Work instruction
In the records below, begin at the line that has "A single layer" and stop after the line that has "HSE06 gives the"; quote those lines verbatim and nothing more.

Record excerpts
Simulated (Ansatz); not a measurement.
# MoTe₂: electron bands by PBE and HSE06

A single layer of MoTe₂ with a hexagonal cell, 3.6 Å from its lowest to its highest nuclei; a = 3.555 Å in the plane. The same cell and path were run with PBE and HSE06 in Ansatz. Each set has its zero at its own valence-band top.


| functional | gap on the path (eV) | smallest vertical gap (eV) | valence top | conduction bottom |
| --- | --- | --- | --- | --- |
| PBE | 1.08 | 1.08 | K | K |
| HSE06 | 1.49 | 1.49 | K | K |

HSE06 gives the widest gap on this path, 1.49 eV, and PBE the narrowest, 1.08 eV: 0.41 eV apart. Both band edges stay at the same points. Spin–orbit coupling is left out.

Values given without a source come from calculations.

Your solution
A single layer of MoTe₂ with a hexagonal cell, 3.6 Å from its lowest to its highest nuclei; a = 3.555 Å in the plane. The same cell and path were run with PBE and HSE06 in Ansatz. Each set has its zero at its own valence-band top.


| functional | gap on the path (eV) | smallest vertical gap (eV) | valence top | conduction bottom |
| --- | --- | --- | --- | --- |
| PBE | 1.08 | 1.08 | K | K |
| HSE06 | 1.49 | 1.49 | K | K |

HSE06 gives the widest gap on this path, 1.49 eV, and PBE the narrowest, 1.08 eV: 0.41 eV apart. Both band edges stay at the same points. Spin–orbit coupling is left out.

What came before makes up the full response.